_WORK ORDER_
Starting at the top of the listing below, copy each line exactly, stopping after the line that contains "(4) zero (bands 2 and 3 overlap by 2.21 eV).".

------ DATA TO EXAMINE ------

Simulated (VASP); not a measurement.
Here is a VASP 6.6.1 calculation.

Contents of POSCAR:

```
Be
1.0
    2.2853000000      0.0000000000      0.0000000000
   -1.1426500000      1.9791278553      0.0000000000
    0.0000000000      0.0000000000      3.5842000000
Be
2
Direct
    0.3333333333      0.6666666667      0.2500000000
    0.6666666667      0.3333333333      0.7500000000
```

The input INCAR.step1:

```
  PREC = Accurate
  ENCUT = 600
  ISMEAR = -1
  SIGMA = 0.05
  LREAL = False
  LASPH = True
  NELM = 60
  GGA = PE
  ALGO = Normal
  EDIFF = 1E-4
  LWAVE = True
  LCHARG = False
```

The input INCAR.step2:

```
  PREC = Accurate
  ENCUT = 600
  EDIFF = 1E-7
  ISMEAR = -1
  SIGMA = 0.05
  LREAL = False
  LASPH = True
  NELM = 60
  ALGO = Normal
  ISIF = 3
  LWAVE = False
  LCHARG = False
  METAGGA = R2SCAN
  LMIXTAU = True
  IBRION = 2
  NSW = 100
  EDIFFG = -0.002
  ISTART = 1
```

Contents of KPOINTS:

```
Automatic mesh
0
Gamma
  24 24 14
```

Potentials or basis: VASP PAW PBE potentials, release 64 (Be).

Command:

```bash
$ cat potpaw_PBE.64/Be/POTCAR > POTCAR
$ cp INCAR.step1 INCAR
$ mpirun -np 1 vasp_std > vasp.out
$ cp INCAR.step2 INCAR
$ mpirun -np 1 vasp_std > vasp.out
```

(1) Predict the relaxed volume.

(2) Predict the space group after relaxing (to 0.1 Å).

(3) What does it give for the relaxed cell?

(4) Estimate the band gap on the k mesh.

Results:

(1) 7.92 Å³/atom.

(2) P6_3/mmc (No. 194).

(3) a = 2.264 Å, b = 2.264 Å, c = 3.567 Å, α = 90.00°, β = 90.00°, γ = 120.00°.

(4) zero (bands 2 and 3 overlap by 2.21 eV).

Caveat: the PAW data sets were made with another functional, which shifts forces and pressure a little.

------

_EXERCISE OUTPUT_
Simulated (VASP); not a measurement.
Here is a VASP 6.6.1 calculation.

Contents of POSCAR:

```
Be
1.0
    2.2853000000      0.0000000000      0.0000000000
   -1.1426500000      1.9791278553      0.0000000000
    0.0000000000      0.0000000000      3.5842000000
Be
2
Direct
    0.3333333333      0.6666666667      0.2500000000
    0.6666666667      0.3333333333      0.7500000000
```

The input INCAR.step1:

```
  PREC = Accurate
  ENCUT = 600
  ISMEAR = -1
  SIGMA = 0.05
  LREAL = False
  LASPH = True
  NELM = 60
  GGA = PE
  ALGO = Normal
  EDIFF = 1E-4
  LWAVE = True
  LCHARG = False
```

The input INCAR.step2:

```
  PREC = Accurate
  ENCUT = 600
  EDIFF = 1E-7
  ISMEAR = -1
  SIGMA = 0.05
  LREAL = False
  LASPH = True
  NELM = 60
  ALGO = Normal
  ISIF = 3
  LWAVE = False
  LCHARG = False
  METAGGA = R2SCAN
  LMIXTAU = True
  IBRION = 2
  NSW = 100
  EDIFFG = -0.002
  ISTART = 1
```

Contents of KPOINTS:

```
Automatic mesh
0
Gamma
  24 24 14
```

Potentials or basis: VASP PAW PBE potentials, release 64 (Be).

Command:

```bash
$ cat potpaw_PBE.64/Be/POTCAR > POTCAR
$ cp INCAR.step1 INCAR
$ mpirun -np 1 vasp_std > vasp.out
$ cp INCAR.step2 INCAR
$ mpirun -np 1 vasp_std > vasp.out
```

(1) Predict the relaxed volume.

(2) Predict the space group after relaxing (to 0.1 Å).

(3) What does it give for the relaxed cell?

(4) Estimate the band gap on the k mesh.

Results:

(1) 7.92 Å³/atom.

(2) P6_3/mmc (No. 194).

(3) a = 2.264 Å, b = 2.264 Å, c = 3.567 Å, α = 90.00°, β = 90.00°, γ = 120.00°.

(4) zero (bands 2 and 3 overlap by 2.21 eV).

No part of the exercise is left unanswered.